DATA PROVIDED:
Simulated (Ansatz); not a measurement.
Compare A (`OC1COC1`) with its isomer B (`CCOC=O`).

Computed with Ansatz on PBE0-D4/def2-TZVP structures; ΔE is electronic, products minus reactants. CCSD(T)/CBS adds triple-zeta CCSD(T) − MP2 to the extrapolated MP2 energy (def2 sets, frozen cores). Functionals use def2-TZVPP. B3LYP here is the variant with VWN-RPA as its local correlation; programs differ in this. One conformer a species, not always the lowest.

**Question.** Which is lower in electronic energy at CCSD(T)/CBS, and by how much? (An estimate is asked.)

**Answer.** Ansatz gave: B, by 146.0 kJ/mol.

WORK ITEM: Retype the material. Keep it exact.

TASK OUTPUT:
Simulated (Ansatz); not a measurement.
Compare A (`OC1COC1`) with its isomer B (`CCOC=O`).

Computed with Ansatz on PBE0-D4/def2-TZVP structures; ΔE is electronic, products minus reactants. CCSD(T)/CBS adds triple-zeta CCSD(T) − MP2 to the extrapolated MP2 energy (def2 sets, frozen cores). Functionals use def2-TZVPP. B3LYP here is the variant with VWN-RPA as its local correlation; programs differ in this. One conformer a species, not always the lowest.

**Question.** Which is lower in electronic energy at CCSD(T)/CBS, and by how much? (An estimate is asked.)

**Answer.** Ansatz gave: B, by 146.0 kJ/mol.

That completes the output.